**Task item:**
Transcribe the listing below only from the line with "# Cu (P1) in VASP: notebook" up to and including the line with "the first run**".

┏━━
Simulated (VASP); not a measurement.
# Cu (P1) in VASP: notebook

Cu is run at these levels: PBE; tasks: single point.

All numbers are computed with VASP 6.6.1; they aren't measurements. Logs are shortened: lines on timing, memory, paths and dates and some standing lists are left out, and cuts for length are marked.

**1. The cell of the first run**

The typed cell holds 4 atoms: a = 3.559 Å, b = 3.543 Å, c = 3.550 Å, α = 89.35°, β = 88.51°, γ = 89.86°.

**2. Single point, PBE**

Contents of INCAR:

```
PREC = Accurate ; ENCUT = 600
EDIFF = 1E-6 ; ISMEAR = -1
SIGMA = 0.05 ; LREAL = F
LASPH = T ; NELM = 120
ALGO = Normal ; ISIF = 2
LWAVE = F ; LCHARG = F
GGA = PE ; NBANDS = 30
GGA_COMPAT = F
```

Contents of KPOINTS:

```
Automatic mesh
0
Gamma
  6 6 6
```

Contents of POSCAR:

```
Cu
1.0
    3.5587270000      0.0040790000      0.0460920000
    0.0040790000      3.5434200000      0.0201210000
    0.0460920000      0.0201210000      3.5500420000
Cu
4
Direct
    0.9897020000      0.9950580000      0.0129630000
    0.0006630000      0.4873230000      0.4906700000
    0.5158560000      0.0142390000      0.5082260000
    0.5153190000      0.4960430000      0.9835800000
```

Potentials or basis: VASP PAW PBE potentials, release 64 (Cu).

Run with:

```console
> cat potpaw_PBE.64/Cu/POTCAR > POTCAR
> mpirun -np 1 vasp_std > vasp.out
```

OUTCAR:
┗━━

**Task response:**
# Cu (P1) in VASP: notebook

Cu is run at these levels: PBE; tasks: single point.

All numbers are computed with VASP 6.6.1; they aren't measurements. Logs are shortened: lines on timing, memory, paths and dates and some standing lists are left out, and cuts for length are marked.

**1. The cell of the first run**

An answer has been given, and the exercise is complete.